Write out the data that follows. Keep every character unchanged.

BEGIN Extracted data

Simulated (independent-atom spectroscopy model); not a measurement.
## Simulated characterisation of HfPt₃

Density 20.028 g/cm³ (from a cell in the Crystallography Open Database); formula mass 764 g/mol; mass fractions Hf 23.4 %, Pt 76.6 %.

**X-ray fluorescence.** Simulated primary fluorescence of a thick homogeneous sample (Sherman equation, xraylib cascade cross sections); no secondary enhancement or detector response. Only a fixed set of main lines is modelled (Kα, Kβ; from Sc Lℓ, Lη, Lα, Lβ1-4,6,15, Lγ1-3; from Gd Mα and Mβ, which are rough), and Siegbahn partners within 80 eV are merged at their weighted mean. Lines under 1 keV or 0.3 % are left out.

END Extracted data

*Answer area:*
Simulated (independent-atom spectroscopy model); not a measurement.
## Simulated characterisation of HfPt₃

Density 20.028 g/cm³ (from a cell in the Crystallography Open Database); formula mass 764 g/mol; mass fractions Hf 23.4 %, Pt 76.6 %.

**X-ray fluorescence.** Simulated primary fluorescence of a thick homogeneous sample (Sherman equation, xraylib cascade cross sections); no secondary enhancement or detector response. Only a fixed set of main lines is modelled (Kα, Kβ; from Sc Lℓ, Lη, Lα, Lβ1-4,6,15, Lγ1-3; from Gd Mα and Mβ, which are rough), and Siegbahn partners within 80 eV are merged at their weighted mean. Lines under 1 keV or 0.3 % are left out.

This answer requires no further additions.